Activity:
From the first line to the last, output the material exactly.

Data:
################

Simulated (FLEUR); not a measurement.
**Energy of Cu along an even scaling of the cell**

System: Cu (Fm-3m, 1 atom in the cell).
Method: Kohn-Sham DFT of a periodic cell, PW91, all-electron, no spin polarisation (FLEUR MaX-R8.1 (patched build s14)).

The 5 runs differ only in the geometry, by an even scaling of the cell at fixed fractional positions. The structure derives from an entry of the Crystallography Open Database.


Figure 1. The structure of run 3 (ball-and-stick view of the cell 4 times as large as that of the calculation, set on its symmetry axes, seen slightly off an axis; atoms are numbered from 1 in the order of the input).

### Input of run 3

################

Written response:
Simulated (FLEUR); not a measurement.
**Energy of Cu along an even scaling of the cell**

System: Cu (Fm-3m, 1 atom in the cell).
Method: Kohn-Sham DFT of a periodic cell, PW91, all-electron, no spin polarisation (FLEUR MaX-R8.1 (patched build s14)).

The 5 runs differ only in the geometry, by an even scaling of the cell at fixed fractional positions. The structure derives from an entry of the Crystallography Open Database.


Figure 1. The structure of run 3 (ball-and-stick view of the cell 4 times as large as that of the calculation, set on its symmetry axes, seen slightly off an axis; atoms are numbered from 1 in the order of the input).

### Input of run 3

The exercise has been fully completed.